Data records:
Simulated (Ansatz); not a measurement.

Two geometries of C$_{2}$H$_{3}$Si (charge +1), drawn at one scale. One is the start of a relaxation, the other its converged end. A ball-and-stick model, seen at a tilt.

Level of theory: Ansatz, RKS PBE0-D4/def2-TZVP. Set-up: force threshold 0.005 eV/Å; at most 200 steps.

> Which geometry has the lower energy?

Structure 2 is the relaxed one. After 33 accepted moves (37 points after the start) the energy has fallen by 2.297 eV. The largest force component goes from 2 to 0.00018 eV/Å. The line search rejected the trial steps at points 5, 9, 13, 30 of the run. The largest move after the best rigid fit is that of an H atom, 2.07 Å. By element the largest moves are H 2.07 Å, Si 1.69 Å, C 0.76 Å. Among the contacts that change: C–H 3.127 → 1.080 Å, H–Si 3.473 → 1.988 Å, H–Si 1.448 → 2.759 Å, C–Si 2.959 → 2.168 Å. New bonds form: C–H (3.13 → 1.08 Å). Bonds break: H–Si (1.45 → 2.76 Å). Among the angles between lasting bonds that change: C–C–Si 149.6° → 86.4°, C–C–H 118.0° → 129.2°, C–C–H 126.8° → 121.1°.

Brief:
Begin with the first line of the data above and, please, print each line exactly until you have printed the line containing "the lower energy?"; print nothing else.

Result:
Simulated (Ansatz); not a measurement.

Two geometries of C$_{2}$H$_{3}$Si (charge +1), drawn at one scale. One is the start of a relaxation, the other its converged end. A ball-and-stick model, seen at a tilt.

Level of theory: Ansatz, RKS PBE0-D4/def2-TZVP. Set-up: force threshold 0.005 eV/Å; at most 200 steps.

> Which geometry has the lower energy?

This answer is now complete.